# [BRIEF]
Would you output each record exactly as it stands?

# [ENTRIES SUPPLIED]
------

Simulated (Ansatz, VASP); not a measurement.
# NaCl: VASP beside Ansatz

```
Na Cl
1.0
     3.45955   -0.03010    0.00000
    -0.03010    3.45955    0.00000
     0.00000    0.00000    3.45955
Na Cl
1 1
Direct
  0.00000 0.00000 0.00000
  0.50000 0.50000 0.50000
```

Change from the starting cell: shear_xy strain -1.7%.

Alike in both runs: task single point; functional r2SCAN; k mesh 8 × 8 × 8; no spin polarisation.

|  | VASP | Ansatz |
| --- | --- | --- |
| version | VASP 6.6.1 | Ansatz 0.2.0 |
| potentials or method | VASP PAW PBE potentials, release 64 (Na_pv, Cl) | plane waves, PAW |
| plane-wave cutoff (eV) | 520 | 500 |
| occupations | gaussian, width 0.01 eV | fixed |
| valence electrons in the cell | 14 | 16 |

------

# [RESPONSE AREA]
Simulated (Ansatz, VASP); not a measurement.
# NaCl: VASP beside Ansatz

```
Na Cl
1.0
     3.45955   -0.03010    0.00000
    -0.03010    3.45955    0.00000
     0.00000    0.00000    3.45955
Na Cl
1 1
Direct
  0.00000 0.00000 0.00000
  0.50000 0.50000 0.50000
```

Change from the starting cell: shear_xy strain -1.7%.

Alike in both runs: task single point; functional r2SCAN; k mesh 8 × 8 × 8; no spin polarisation.

|  | VASP | Ansatz |
| --- | --- | --- |
| version | VASP 6.6.1 | Ansatz 0.2.0 |
| potentials or method | VASP PAW PBE potentials, release 64 (Na_pv, Cl) | plane waves, PAW |
| plane-wave cutoff (eV) | 520 | 500 |
| occupations | gaussian, width 0.01 eV | fixed |
| valence electrons in the cell | 14 | 16 |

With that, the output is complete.